—————

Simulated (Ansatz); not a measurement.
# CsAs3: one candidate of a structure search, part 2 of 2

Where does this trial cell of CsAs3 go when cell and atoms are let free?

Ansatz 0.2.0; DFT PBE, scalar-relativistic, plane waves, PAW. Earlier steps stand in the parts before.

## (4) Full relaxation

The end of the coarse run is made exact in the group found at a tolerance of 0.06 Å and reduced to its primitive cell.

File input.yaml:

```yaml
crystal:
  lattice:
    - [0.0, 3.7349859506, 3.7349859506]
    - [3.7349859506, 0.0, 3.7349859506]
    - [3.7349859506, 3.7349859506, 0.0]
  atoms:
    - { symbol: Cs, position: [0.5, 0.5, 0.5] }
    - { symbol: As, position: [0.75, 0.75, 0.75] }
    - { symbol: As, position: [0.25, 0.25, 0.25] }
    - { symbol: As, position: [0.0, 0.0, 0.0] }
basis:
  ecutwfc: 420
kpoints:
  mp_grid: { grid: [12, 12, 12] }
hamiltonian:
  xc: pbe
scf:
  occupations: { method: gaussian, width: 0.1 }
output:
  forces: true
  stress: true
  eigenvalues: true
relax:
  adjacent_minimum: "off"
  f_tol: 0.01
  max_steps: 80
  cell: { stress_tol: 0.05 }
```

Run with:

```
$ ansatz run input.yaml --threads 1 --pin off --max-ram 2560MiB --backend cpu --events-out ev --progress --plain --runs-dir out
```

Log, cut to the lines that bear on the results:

—————

**WORK TASK**
Word for word, set down all of the records above.

**RESULT**
Simulated (Ansatz); not a measurement.
# CsAs3: one candidate of a structure search, part 2 of 2

Where does this trial cell of CsAs3 go when cell and atoms are let free?

Ansatz 0.2.0; DFT PBE, scalar-relativistic, plane waves, PAW. Earlier steps stand in the parts before.

## (4) Full relaxation

The end of the coarse run is made exact in the group found at a tolerance of 0.06 Å and reduced to its primitive cell.

File input.yaml:

```yaml
crystal:
  lattice:
    - [0.0, 3.7349859506, 3.7349859506]
    - [3.7349859506, 0.0, 3.7349859506]
    - [3.7349859506, 3.7349859506, 0.0]
  atoms:
    - { symbol: Cs, position: [0.5, 0.5, 0.5] }
    - { symbol: As, position: [0.75, 0.75, 0.75] }
    - { symbol: As, position: [0.25, 0.25, 0.25] }
    - { symbol: As, position: [0.0, 0.0, 0.0] }
basis:
  ecutwfc: 420
kpoints:
  mp_grid: { grid: [12, 12, 12] }
hamiltonian:
  xc: pbe
scf:
  occupations: { method: gaussian, width: 0.1 }
output:
  forces: true
  stress: true
  eigenvalues: true
relax:
  adjacent_minimum: "off"
  f_tol: 0.01
  max_steps: 80
  cell: { stress_tol: 0.05 }
```

Run with:

```
$ ansatz run input.yaml --threads 1 --pin off --max-ram 2560MiB --backend cpu --events-out ev --progress --plain --runs-dir out
```

Log, cut to the lines that bear on the results:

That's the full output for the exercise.